****************************************
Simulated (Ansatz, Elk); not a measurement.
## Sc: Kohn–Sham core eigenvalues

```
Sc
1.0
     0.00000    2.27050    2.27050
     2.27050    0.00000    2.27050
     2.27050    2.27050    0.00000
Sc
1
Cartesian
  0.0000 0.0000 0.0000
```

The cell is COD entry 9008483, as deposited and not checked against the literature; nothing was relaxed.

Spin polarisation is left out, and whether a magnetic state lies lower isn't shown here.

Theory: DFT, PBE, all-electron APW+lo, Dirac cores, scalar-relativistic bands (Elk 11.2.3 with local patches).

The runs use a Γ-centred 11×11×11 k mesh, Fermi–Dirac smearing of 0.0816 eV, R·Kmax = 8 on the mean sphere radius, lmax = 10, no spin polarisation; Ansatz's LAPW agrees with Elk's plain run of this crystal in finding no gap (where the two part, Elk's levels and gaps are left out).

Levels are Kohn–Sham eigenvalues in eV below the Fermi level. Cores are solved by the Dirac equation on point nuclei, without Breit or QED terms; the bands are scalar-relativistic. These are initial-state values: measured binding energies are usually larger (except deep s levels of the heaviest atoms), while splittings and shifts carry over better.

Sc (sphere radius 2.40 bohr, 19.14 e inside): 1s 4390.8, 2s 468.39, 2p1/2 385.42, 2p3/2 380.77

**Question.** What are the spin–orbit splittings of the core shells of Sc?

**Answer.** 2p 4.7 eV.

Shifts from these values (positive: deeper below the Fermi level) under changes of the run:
****************************************

Assigned task. Every line of the data is to be retyped without alteration.

Written reply.
Simulated (Ansatz, Elk); not a measurement.
## Sc: Kohn–Sham core eigenvalues

```
Sc
1.0
     0.00000    2.27050    2.27050
     2.27050    0.00000    2.27050
     2.27050    2.27050    0.00000
Sc
1
Cartesian
  0.0000 0.0000 0.0000
```

The cell is COD entry 9008483, as deposited and not checked against the literature; nothing was relaxed.

Spin polarisation is left out, and whether a magnetic state lies lower isn't shown here.

Theory: DFT, PBE, all-electron APW+lo, Dirac cores, scalar-relativistic bands (Elk 11.2.3 with local patches).

The runs use a Γ-centred 11×11×11 k mesh, Fermi–Dirac smearing of 0.0816 eV, R·Kmax = 8 on the mean sphere radius, lmax = 10, no spin polarisation; Ansatz's LAPW agrees with Elk's plain run of this crystal in finding no gap (where the two part, Elk's levels and gaps are left out).

Levels are Kohn–Sham eigenvalues in eV below the Fermi level. Cores are solved by the Dirac equation on point nuclei, without Breit or QED terms; the bands are scalar-relativistic. These are initial-state values: measured binding energies are usually larger (except deep s levels of the heaviest atoms), while splittings and shifts carry over better.

Sc (sphere radius 2.40 bohr, 19.14 e inside): 1s 4390.8, 2s 468.39, 2p1/2 385.42, 2p3/2 380.77

**Question.** What are the spin–orbit splittings of the core shells of Sc?

**Answer.** 2p 4.7 eV.

Shifts from these values (positive: deeper below the Fermi level) under changes of the run:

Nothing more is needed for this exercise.